**Data listing**
==============================

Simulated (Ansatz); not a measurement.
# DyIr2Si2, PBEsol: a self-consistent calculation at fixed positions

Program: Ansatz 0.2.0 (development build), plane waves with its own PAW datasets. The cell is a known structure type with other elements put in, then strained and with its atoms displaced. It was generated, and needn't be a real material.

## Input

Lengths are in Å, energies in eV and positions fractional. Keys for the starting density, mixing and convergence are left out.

==============================

**Exercise**
Restate the whole of the material exactly.

**Problem solution**
Simulated (Ansatz); not a measurement.
# DyIr2Si2, PBEsol: a self-consistent calculation at fixed positions

Program: Ansatz 0.2.0 (development build), plane waves with its own PAW datasets. The cell is a known structure type with other elements put in, then strained and with its atoms displaced. It was generated, and needn't be a real material.

## Input

Lengths are in Å, energies in eV and positions fractional. Keys for the starting density, mixing and convergence are left out.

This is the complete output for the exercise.